ACTION ITEM — Word for word, copy every line of the data.

DATA FOR ANALYSIS —
··········

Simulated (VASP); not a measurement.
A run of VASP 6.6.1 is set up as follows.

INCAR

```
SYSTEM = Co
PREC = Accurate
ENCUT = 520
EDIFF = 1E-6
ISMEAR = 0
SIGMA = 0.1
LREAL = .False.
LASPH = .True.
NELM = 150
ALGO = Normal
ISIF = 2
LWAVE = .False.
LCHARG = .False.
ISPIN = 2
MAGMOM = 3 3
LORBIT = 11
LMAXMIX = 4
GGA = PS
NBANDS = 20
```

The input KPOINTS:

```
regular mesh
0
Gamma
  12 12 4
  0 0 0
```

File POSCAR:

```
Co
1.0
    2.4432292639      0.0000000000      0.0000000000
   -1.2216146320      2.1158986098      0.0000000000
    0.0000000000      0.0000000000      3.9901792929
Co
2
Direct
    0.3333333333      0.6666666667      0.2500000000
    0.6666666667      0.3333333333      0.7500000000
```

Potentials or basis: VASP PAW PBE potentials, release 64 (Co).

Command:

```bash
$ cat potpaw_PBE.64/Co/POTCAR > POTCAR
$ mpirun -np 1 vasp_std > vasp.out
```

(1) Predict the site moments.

··········

ANSWER AREA —
Simulated (VASP); not a measurement.
A run of VASP 6.6.1 is set up as follows.

INCAR

```
SYSTEM = Co
PREC = Accurate
ENCUT = 520
EDIFF = 1E-6
ISMEAR = 0
SIGMA = 0.1
LREAL = .False.
LASPH = .True.
NELM = 150
ALGO = Normal
ISIF = 2
LWAVE = .False.
LCHARG = .False.
ISPIN = 2
MAGMOM = 3 3
LORBIT = 11
LMAXMIX = 4
GGA = PS
NBANDS = 20
```

The input KPOINTS:

```
regular mesh
0
Gamma
  12 12 4
  0 0 0
```

File POSCAR:

```
Co
1.0
    2.4432292639      0.0000000000      0.0000000000
   -1.2216146320      2.1158986098      0.0000000000
    0.0000000000      0.0000000000      3.9901792929
Co
2
Direct
    0.3333333333      0.6666666667      0.2500000000
    0.6666666667      0.3333333333      0.7500000000
```

Potentials or basis: VASP PAW PBE potentials, release 64 (Co).

Command:

```bash
$ cat potpaw_PBE.64/Co/POTCAR > POTCAR
$ mpirun -np 1 vasp_std > vasp.out
```

(1) Predict the site moments.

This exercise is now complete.